DATASET CONTENT
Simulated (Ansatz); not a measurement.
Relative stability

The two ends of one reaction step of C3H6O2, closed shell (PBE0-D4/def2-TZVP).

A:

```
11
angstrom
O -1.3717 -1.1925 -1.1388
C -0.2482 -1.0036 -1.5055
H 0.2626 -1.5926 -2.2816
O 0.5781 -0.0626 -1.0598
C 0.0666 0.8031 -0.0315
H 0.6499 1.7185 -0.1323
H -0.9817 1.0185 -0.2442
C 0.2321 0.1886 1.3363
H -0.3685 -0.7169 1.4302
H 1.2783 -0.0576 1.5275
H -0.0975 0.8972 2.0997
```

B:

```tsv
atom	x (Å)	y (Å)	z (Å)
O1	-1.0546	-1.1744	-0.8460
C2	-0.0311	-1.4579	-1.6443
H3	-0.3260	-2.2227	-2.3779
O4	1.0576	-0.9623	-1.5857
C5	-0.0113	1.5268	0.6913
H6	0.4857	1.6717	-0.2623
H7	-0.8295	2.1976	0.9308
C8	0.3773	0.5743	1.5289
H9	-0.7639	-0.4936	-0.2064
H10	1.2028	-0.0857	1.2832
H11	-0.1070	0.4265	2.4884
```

REQUIREMENT
Output the entries above word for word.

RESPONSE
Simulated (Ansatz); not a measurement.
Relative stability

The two ends of one reaction step of C3H6O2, closed shell (PBE0-D4/def2-TZVP).

A:

```
11
angstrom
O -1.3717 -1.1925 -1.1388
C -0.2482 -1.0036 -1.5055
H 0.2626 -1.5926 -2.2816
O 0.5781 -0.0626 -1.0598
C 0.0666 0.8031 -0.0315
H 0.6499 1.7185 -0.1323
H -0.9817 1.0185 -0.2442
C 0.2321 0.1886 1.3363
H -0.3685 -0.7169 1.4302
H 1.2783 -0.0576 1.5275
H -0.0975 0.8972 2.0997
```

B:

```tsv
atom	x (Å)	y (Å)	z (Å)
O1	-1.0546	-1.1744	-0.8460
C2	-0.0311	-1.4579	-1.6443
H3	-0.3260	-2.2227	-2.3779
O4	1.0576	-0.9623	-1.5857
C5	-0.0113	1.5268	0.6913
H6	0.4857	1.6717	-0.2623
H7	-0.8295	2.1976	0.9308
C8	0.3773	0.5743	1.5289
H9	-0.7639	-0.4936	-0.2064
H10	1.2028	-0.0857	1.2832
H11	-0.1070	0.4265	2.4884
```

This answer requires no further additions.